Dataset content:
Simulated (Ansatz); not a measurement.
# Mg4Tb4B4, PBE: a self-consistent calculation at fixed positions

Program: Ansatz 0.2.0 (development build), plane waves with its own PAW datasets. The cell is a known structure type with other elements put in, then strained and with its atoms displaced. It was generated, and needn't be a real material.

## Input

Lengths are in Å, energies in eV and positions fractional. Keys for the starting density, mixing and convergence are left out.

Exercise: Print the data in full, with each line exactly as given.

Reply:
Simulated (Ansatz); not a measurement.
# Mg4Tb4B4, PBE: a self-consistent calculation at fixed positions

Program: Ansatz 0.2.0 (development build), plane waves with its own PAW datasets. The cell is a known structure type with other elements put in, then strained and with its atoms displaced. It was generated, and needn't be a real material.

## Input

Lengths are in Å, energies in eV and positions fractional. Keys for the starting density, mixing and convergence are left out.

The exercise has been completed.